» **WORK TASK**: Your answer must be the full listing, repeated word for word.

+===+

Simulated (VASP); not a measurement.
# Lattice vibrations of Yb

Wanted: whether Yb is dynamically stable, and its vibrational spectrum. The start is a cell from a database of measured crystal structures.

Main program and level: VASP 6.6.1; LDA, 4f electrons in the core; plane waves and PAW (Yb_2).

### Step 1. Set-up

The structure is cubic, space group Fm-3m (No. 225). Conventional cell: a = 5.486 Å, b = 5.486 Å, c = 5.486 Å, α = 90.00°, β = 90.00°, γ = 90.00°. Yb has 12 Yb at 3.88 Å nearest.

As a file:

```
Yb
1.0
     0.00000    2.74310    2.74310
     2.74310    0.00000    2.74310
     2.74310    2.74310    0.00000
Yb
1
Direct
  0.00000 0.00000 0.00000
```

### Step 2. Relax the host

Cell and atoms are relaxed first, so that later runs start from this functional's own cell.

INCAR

+===+

» **ANSWER BOX**:
Simulated (VASP); not a measurement.
# Lattice vibrations of Yb

Wanted: whether Yb is dynamically stable, and its vibrational spectrum. The start is a cell from a database of measured crystal structures.

Main program and level: VASP 6.6.1; LDA, 4f electrons in the core; plane waves and PAW (Yb_2).

### Step 1. Set-up

The structure is cubic, space group Fm-3m (No. 225). Conventional cell: a = 5.486 Å, b = 5.486 Å, c = 5.486 Å, α = 90.00°, β = 90.00°, γ = 90.00°. Yb has 12 Yb at 3.88 Å nearest.

As a file:

```
Yb
1.0
     0.00000    2.74310    2.74310
     2.74310    0.00000    2.74310
     2.74310    2.74310    0.00000
Yb
1
Direct
  0.00000 0.00000 0.00000
```

### Step 2. Relax the host

Cell and atoms are relaxed first, so that later runs start from this functional's own cell.

INCAR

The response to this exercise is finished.